### Work item
The whole listing below is to be copied exactly.

### Stored data
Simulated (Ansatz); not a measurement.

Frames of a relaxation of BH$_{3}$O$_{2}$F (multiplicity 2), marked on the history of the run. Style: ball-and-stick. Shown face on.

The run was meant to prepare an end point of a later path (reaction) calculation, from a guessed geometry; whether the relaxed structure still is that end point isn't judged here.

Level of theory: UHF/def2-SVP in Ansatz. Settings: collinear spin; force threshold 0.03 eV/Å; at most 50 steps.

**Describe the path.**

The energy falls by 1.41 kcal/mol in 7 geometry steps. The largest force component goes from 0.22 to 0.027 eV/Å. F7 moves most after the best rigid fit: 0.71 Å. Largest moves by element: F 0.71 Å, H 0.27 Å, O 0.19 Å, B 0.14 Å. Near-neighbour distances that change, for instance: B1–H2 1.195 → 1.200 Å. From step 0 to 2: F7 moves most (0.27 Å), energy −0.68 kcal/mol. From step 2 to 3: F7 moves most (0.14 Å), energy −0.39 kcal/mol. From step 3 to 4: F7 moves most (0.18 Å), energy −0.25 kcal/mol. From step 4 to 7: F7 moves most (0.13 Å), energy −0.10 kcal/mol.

### Expected answer
Simulated (Ansatz); not a measurement.

Frames of a relaxation of BH$_{3}$O$_{2}$F (multiplicity 2), marked on the history of the run. Style: ball-and-stick. Shown face on.

The run was meant to prepare an end point of a later path (reaction) calculation, from a guessed geometry; whether the relaxed structure still is that end point isn't judged here.

Level of theory: UHF/def2-SVP in Ansatz. Settings: collinear spin; force threshold 0.03 eV/Å; at most 50 steps.

**Describe the path.**

The energy falls by 1.41 kcal/mol in 7 geometry steps. The largest force component goes from 0.22 to 0.027 eV/Å. F7 moves most after the best rigid fit: 0.71 Å. Largest moves by element: F 0.71 Å, H 0.27 Å, O 0.19 Å, B 0.14 Å. Near-neighbour distances that change, for instance: B1–H2 1.195 → 1.200 Å. From step 0 to 2: F7 moves most (0.27 Å), energy −0.68 kcal/mol. From step 2 to 3: F7 moves most (0.14 Å), energy −0.39 kcal/mol. From step 3 to 4: F7 moves most (0.18 Å), energy −0.25 kcal/mol. From step 4 to 7: F7 moves most (0.13 Å), energy −0.10 kcal/mol.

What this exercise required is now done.